*-*-*

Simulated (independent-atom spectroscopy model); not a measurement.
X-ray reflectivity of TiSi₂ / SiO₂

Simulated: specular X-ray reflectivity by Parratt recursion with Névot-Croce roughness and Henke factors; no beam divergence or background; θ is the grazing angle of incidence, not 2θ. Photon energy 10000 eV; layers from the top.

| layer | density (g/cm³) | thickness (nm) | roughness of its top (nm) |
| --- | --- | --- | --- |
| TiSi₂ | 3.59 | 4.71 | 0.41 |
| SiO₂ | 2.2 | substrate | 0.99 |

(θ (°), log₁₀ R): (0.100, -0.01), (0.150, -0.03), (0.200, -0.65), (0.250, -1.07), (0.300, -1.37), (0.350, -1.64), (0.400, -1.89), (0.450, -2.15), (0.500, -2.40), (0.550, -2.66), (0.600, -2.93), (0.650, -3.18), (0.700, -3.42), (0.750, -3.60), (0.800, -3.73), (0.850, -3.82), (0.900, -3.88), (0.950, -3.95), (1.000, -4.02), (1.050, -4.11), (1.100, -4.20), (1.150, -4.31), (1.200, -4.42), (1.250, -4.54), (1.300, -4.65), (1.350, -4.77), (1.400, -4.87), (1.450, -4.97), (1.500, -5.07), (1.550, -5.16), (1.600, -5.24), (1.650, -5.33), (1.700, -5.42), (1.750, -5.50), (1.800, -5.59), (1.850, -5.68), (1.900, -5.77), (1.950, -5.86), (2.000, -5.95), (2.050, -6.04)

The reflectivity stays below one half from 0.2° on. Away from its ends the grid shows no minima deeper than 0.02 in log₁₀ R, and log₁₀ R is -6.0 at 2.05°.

*-*-*

### WORK INSTRUCTION
Every entry should be transcribed exactly, with nothing omitted.

### YOUR SOLUTION
Simulated (independent-atom spectroscopy model); not a measurement.
X-ray reflectivity of TiSi₂ / SiO₂

Simulated: specular X-ray reflectivity by Parratt recursion with Névot-Croce roughness and Henke factors; no beam divergence or background; θ is the grazing angle of incidence, not 2θ. Photon energy 10000 eV; layers from the top.

| layer | density (g/cm³) | thickness (nm) | roughness of its top (nm) |
| --- | --- | --- | --- |
| TiSi₂ | 3.59 | 4.71 | 0.41 |
| SiO₂ | 2.2 | substrate | 0.99 |

(θ (°), log₁₀ R): (0.100, -0.01), (0.150, -0.03), (0.200, -0.65), (0.250, -1.07), (0.300, -1.37), (0.350, -1.64), (0.400, -1.89), (0.450, -2.15), (0.500, -2.40), (0.550, -2.66), (0.600, -2.93), (0.650, -3.18), (0.700, -3.42), (0.750, -3.60), (0.800, -3.73), (0.850, -3.82), (0.900, -3.88), (0.950, -3.95), (1.000, -4.02), (1.050, -4.11), (1.100, -4.20), (1.150, -4.31), (1.200, -4.42), (1.250, -4.54), (1.300, -4.65), (1.350, -4.77), (1.400, -4.87), (1.450, -4.97), (1.500, -5.07), (1.550, -5.16), (1.600, -5.24), (1.650, -5.33), (1.700, -5.42), (1.750, -5.50), (1.800, -5.59), (1.850, -5.68), (1.900, -5.77), (1.950, -5.86), (2.000, -5.95), (2.050, -6.04)

The reflectivity stays below one half from 0.2° on. Away from its ends the grid shows no minima deeper than 0.02 in log₁₀ R, and log₁₀ R is -6.0 at 2.05°.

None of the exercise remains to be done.